• Exercise
Every line from the one with "1/2 | 0 | 1/4 |" to the one with "## 2. The all-electron density", including those two, is to be copied exactly; all other lines of the entries below are left out.

• Entries shown
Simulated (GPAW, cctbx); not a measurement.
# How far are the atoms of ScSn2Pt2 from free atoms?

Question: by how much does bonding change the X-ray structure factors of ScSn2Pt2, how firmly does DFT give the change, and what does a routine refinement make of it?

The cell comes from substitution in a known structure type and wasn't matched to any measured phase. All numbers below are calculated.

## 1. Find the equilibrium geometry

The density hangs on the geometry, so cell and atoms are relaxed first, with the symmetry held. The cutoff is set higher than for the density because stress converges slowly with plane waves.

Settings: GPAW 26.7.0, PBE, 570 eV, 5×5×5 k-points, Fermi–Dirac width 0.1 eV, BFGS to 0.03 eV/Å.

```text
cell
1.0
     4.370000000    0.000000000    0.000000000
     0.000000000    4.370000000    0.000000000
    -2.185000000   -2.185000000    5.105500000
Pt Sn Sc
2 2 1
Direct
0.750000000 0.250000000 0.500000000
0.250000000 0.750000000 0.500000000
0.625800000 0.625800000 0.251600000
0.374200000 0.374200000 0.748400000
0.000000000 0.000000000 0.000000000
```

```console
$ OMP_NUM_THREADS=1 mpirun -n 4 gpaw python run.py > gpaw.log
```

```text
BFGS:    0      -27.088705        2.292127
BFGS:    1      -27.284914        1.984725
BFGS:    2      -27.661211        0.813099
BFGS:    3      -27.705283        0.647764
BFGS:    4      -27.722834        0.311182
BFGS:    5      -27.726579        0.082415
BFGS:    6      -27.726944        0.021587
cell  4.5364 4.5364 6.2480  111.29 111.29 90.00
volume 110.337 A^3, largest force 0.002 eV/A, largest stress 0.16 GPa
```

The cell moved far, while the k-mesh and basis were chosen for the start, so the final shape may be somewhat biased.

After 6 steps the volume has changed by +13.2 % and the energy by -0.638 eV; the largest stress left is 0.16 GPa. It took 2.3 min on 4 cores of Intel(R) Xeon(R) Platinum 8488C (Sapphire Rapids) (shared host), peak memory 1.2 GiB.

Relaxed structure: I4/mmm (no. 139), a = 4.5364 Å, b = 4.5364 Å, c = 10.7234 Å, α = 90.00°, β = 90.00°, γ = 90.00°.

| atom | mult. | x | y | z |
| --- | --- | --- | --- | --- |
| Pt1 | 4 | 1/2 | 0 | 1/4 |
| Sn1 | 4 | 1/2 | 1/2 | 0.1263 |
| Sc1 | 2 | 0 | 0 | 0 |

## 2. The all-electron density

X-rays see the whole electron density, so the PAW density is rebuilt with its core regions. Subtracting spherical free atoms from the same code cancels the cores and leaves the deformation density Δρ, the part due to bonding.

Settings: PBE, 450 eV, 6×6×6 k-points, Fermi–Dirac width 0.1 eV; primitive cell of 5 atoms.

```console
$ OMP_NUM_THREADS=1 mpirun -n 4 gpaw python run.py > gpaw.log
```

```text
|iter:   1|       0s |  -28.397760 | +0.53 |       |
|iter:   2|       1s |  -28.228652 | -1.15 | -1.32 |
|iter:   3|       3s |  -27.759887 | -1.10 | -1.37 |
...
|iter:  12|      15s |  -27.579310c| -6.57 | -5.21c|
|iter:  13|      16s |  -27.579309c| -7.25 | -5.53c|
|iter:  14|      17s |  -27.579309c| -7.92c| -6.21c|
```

• Problem solution
| Pt1 | 4 | 1/2 | 0 | 1/4 |
| Sn1 | 4 | 1/2 | 1/2 | 0.1263 |
| Sc1 | 2 | 0 | 0 | 0 |

## 2. The all-electron density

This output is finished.